Task item>
Set down exactly, from the records below, the line with "Method: Kohn–Sham DFT" through the line with "Q: Give the", and nothing else.

Listed entries>
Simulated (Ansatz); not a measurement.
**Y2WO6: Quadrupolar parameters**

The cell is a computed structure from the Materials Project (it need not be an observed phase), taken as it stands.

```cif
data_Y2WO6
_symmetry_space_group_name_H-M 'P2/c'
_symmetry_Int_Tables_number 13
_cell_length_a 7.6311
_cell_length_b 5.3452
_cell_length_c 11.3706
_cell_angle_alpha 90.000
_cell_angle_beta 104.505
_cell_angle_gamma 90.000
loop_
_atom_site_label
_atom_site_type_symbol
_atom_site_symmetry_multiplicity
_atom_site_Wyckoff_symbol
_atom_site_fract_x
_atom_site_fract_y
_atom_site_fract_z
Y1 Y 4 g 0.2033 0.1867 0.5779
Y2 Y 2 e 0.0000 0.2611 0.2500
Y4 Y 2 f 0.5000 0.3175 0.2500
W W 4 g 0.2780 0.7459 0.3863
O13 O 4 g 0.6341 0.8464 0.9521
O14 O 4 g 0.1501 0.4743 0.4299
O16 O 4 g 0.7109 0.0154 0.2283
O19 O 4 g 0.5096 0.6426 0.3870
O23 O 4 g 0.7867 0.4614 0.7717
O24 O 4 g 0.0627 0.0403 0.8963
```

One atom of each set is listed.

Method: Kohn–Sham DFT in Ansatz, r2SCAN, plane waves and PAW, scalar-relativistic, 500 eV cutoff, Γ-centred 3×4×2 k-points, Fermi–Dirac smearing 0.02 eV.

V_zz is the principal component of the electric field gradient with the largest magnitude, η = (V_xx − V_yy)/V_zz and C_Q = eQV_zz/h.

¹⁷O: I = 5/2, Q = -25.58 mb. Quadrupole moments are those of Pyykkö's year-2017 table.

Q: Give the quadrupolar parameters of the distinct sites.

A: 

Written solution>
Method: Kohn–Sham DFT in Ansatz, r2SCAN, plane waves and PAW, scalar-relativistic, 500 eV cutoff, Γ-centred 3×4×2 k-points, Fermi–Dirac smearing 0.02 eV.

V_zz is the principal component of the electric field gradient with the largest magnitude, η = (V_xx − V_yy)/V_zz and C_Q = eQV_zz/h.

¹⁷O: I = 5/2, Q = -25.58 mb. Quadrupole moments are those of Pyykkö's year-2017 table.

Q: Give the quadrupolar parameters of the distinct sites.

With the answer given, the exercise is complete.